▸ **Entries provided**:
_ _ _

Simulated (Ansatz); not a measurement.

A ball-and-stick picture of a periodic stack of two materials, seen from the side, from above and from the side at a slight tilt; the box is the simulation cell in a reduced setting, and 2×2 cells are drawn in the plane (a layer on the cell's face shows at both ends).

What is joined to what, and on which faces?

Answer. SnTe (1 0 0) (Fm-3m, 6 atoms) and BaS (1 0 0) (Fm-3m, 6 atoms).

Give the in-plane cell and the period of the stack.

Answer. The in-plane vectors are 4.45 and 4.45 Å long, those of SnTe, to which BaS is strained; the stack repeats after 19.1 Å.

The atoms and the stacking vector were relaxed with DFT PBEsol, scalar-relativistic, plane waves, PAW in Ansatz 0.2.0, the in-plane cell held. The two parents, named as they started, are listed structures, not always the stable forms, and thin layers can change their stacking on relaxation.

_ _ _

▸ **Work order**: Lines from the beginning of the data above through the line containing "Answer. The in-plane" are to be returned exactly, and no others.

▸ **Your solution**:
Simulated (Ansatz); not a measurement.

A ball-and-stick picture of a periodic stack of two materials, seen from the side, from above and from the side at a slight tilt; the box is the simulation cell in a reduced setting, and 2×2 cells are drawn in the plane (a layer on the cell's face shows at both ends).

What is joined to what, and on which faces?

Answer. SnTe (1 0 0) (Fm-3m, 6 atoms) and BaS (1 0 0) (Fm-3m, 6 atoms).

Give the in-plane cell and the period of the stack.

Answer. The in-plane vectors are 4.45 and 4.45 Å long, those of SnTe, to which BaS is strained; the stack repeats after 19.1 Å.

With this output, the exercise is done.